__Action item__. Each line of the listing below must be set down exactly.

——————

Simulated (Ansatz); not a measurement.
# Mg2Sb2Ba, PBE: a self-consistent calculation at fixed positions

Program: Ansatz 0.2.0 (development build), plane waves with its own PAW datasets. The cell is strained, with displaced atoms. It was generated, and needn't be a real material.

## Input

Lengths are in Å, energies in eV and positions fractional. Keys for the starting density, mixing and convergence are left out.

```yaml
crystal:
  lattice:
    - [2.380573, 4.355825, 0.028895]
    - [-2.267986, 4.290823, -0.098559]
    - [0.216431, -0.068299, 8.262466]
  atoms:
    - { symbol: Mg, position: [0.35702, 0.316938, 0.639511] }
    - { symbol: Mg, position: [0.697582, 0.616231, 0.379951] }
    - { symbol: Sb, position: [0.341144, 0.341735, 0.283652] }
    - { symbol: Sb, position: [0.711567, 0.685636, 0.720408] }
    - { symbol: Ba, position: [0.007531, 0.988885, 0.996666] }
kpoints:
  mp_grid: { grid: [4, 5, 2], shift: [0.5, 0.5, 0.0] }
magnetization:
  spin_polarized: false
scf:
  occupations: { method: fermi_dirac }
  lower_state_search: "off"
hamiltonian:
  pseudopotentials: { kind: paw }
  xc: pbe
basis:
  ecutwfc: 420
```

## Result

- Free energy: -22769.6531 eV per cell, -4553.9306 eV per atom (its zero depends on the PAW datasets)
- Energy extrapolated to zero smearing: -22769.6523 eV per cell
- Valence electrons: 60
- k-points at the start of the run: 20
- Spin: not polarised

——————

__Task response__.
Simulated (Ansatz); not a measurement.
# Mg2Sb2Ba, PBE: a self-consistent calculation at fixed positions

Program: Ansatz 0.2.0 (development build), plane waves with its own PAW datasets. The cell is strained, with displaced atoms. It was generated, and needn't be a real material.

## Input

Lengths are in Å, energies in eV and positions fractional. Keys for the starting density, mixing and convergence are left out.

```yaml
crystal:
  lattice:
    - [2.380573, 4.355825, 0.028895]
    - [-2.267986, 4.290823, -0.098559]
    - [0.216431, -0.068299, 8.262466]
  atoms:
    - { symbol: Mg, position: [0.35702, 0.316938, 0.639511] }
    - { symbol: Mg, position: [0.697582, 0.616231, 0.379951] }
    - { symbol: Sb, position: [0.341144, 0.341735, 0.283652] }
    - { symbol: Sb, position: [0.711567, 0.685636, 0.720408] }
    - { symbol: Ba, position: [0.007531, 0.988885, 0.996666] }
kpoints:
  mp_grid: { grid: [4, 5, 2], shift: [0.5, 0.5, 0.0] }
magnetization:
  spin_polarized: false
scf:
  occupations: { method: fermi_dirac }
  lower_state_search: "off"
hamiltonian:
  pseudopotentials: { kind: paw }
  xc: pbe
basis:
  ecutwfc: 420
```

## Result

- Free energy: -22769.6531 eV per cell, -4553.9306 eV per atom (its zero depends on the PAW datasets)
- Energy extrapolated to zero smearing: -22769.6523 eV per cell
- Valence electrons: 60
- k-points at the start of the run: 20
- Spin: not polarised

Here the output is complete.